[REQUIRED ACTION]: Set down each entry exactly as it stands, without altering a single character.

▼▼▼

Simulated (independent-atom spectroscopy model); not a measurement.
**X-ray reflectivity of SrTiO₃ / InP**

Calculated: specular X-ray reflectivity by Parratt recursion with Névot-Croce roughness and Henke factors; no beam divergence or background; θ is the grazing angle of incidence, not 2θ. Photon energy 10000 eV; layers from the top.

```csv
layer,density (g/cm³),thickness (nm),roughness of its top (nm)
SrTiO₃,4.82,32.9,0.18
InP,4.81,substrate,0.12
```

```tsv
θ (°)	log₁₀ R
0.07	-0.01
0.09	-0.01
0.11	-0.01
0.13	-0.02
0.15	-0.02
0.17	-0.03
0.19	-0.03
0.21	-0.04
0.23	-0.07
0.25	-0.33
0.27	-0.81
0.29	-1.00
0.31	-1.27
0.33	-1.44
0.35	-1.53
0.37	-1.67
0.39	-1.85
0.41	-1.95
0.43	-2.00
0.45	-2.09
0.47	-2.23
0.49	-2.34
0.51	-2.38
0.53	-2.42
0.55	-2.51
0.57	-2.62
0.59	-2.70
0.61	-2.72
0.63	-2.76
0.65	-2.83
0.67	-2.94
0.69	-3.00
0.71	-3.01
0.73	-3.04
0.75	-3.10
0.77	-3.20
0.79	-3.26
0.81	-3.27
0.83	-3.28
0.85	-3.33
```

▲▲▲

[EXPECTED ANSWER]:
Simulated (independent-atom spectroscopy model); not a measurement.
**X-ray reflectivity of SrTiO₃ / InP**

Calculated: specular X-ray reflectivity by Parratt recursion with Névot-Croce roughness and Henke factors; no beam divergence or background; θ is the grazing angle of incidence, not 2θ. Photon energy 10000 eV; layers from the top.

```csv
layer,density (g/cm³),thickness (nm),roughness of its top (nm)
SrTiO₃,4.82,32.9,0.18
InP,4.81,substrate,0.12
```

```tsv
θ (°)	log₁₀ R
0.07	-0.01
0.09	-0.01
0.11	-0.01
0.13	-0.02
0.15	-0.02
0.17	-0.03
0.19	-0.03
0.21	-0.04
0.23	-0.07
0.25	-0.33
0.27	-0.81
0.29	-1.00
0.31	-1.27
0.33	-1.44
0.35	-1.53
0.37	-1.67
0.39	-1.85
0.41	-1.95
0.43	-2.00
0.45	-2.09
0.47	-2.23
0.49	-2.34
0.51	-2.38
0.53	-2.42
0.55	-2.51
0.57	-2.62
0.59	-2.70
0.61	-2.72
0.63	-2.76
0.65	-2.83
0.67	-2.94
0.69	-3.00
0.71	-3.01
0.73	-3.04
0.75	-3.10
0.77	-3.20
0.79	-3.26
0.81	-3.27
0.83	-3.28
0.85	-3.33
```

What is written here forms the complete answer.